**TASK ITEM:** Up to and including the line with "# La, PBE: a", please set down the entries below exactly, starting from the first line.

**PROVIDED MATERIAL:**
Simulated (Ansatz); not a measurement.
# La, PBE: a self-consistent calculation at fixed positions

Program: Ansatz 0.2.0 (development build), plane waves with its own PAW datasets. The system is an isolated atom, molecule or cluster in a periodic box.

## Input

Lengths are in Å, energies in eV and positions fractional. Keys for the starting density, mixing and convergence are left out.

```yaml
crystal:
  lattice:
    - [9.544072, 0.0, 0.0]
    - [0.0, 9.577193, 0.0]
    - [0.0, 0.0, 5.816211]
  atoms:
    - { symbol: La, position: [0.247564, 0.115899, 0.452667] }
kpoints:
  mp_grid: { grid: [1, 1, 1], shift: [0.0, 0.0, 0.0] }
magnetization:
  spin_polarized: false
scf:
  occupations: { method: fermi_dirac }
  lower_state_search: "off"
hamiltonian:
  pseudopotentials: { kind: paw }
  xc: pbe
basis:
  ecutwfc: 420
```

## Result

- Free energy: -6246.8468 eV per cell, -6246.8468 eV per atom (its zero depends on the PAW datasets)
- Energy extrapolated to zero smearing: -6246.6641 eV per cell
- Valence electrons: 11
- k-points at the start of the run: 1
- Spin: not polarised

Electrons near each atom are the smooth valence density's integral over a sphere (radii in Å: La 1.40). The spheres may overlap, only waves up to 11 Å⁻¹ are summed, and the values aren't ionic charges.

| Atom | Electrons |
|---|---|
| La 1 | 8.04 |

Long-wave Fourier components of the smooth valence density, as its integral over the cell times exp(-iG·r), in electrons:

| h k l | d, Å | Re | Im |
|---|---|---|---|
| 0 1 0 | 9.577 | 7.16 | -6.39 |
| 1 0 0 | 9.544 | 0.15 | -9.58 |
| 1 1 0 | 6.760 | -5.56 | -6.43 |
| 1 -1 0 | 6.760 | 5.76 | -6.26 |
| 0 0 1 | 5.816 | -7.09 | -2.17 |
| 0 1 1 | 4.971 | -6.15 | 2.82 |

**TASK ANSWER:**
Simulated (Ansatz); not a measurement.
# La, PBE: a self-consistent calculation at fixed positions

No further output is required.